=== Section Start ===

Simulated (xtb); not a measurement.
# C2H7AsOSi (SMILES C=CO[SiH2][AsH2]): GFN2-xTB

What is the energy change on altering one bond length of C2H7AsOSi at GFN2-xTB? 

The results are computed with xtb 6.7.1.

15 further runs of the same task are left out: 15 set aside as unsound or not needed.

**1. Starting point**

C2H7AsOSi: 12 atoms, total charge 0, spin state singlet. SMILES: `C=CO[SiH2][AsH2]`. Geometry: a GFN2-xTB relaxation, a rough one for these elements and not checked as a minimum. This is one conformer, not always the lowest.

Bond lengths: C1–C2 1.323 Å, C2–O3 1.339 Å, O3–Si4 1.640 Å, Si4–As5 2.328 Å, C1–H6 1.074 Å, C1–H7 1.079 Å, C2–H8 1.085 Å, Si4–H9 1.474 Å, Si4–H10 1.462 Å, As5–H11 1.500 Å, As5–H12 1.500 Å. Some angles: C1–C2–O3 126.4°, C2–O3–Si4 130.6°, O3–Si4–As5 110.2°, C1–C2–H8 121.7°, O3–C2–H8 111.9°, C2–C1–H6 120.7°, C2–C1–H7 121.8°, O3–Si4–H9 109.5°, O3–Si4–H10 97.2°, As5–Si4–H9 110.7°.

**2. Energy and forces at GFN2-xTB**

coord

=== Section End ===

**REQUIRED ACTION:**
Make an exact copy of every entry.

**ANSWER AREA:**
Simulated (xtb); not a measurement.
# C2H7AsOSi (SMILES C=CO[SiH2][AsH2]): GFN2-xTB

What is the energy change on altering one bond length of C2H7AsOSi at GFN2-xTB? 

The results are computed with xtb 6.7.1.

15 further runs of the same task are left out: 15 set aside as unsound or not needed.

**1. Starting point**

C2H7AsOSi: 12 atoms, total charge 0, spin state singlet. SMILES: `C=CO[SiH2][AsH2]`. Geometry: a GFN2-xTB relaxation, a rough one for these elements and not checked as a minimum. This is one conformer, not always the lowest.

Bond lengths: C1–C2 1.323 Å, C2–O3 1.339 Å, O3–Si4 1.640 Å, Si4–As5 2.328 Å, C1–H6 1.074 Å, C1–H7 1.079 Å, C2–H8 1.085 Å, Si4–H9 1.474 Å, Si4–H10 1.462 Å, As5–H11 1.500 Å, As5–H12 1.500 Å. Some angles: C1–C2–O3 126.4°, C2–O3–Si4 130.6°, O3–Si4–As5 110.2°, C1–C2–H8 121.7°, O3–C2–H8 111.9°, C2–C1–H6 120.7°, C2–C1–H7 121.8°, O3–Si4–H9 109.5°, O3–Si4–H10 97.2°, As5–Si4–H9 110.7°.

**2. Energy and forces at GFN2-xTB**

coord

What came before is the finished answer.